::: Supplied data

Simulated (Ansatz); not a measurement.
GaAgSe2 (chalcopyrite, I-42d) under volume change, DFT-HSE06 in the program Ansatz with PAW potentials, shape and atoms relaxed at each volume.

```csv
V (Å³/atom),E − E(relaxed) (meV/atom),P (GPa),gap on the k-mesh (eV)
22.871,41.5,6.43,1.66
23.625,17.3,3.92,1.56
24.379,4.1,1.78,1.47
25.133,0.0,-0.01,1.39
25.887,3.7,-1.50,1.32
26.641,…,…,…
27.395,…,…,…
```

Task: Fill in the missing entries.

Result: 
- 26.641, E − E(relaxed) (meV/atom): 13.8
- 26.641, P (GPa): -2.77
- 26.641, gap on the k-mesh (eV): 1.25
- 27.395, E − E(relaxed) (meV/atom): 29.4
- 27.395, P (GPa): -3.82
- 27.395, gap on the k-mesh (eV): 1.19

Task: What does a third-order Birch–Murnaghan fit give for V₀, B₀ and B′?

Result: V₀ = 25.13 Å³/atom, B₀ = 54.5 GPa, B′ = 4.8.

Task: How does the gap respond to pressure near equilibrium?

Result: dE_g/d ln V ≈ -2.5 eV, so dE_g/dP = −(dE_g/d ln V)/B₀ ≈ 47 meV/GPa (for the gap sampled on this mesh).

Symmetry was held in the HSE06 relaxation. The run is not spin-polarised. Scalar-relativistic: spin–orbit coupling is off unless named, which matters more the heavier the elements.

::::::

Starting at the first line of the entries above, please extract each line up to and including the line with "Result: dE_g/d ln", unchanged, and add nothing.

Written answer:
Simulated (Ansatz); not a measurement.
GaAgSe2 (chalcopyrite, I-42d) under volume change, DFT-HSE06 in the program Ansatz with PAW potentials, shape and atoms relaxed at each volume.

```csv
V (Å³/atom),E − E(relaxed) (meV/atom),P (GPa),gap on the k-mesh (eV)
22.871,41.5,6.43,1.66
23.625,17.3,3.92,1.56
24.379,4.1,1.78,1.47
25.133,0.0,-0.01,1.39
25.887,3.7,-1.50,1.32
26.641,…,…,…
27.395,…,…,…
```

Task: Fill in the missing entries.

Result: 
- 26.641, E − E(relaxed) (meV/atom): 13.8
- 26.641, P (GPa): -2.77
- 26.641, gap on the k-mesh (eV): 1.25
- 27.395, E − E(relaxed) (meV/atom): 29.4
- 27.395, P (GPa): -3.82
- 27.395, gap on the k-mesh (eV): 1.19

Task: What does a third-order Birch–Murnaghan fit give for V₀, B₀ and B′?

Result: V₀ = 25.13 Å³/atom, B₀ = 54.5 GPa, B′ = 4.8.

Task: How does the gap respond to pressure near equilibrium?

Result: dE_g/d ln V ≈ -2.5 eV, so dE_g/dP = −(dE_g/d ln V)/B₀ ≈ 47 meV/GPa (for the gap sampled on this mesh).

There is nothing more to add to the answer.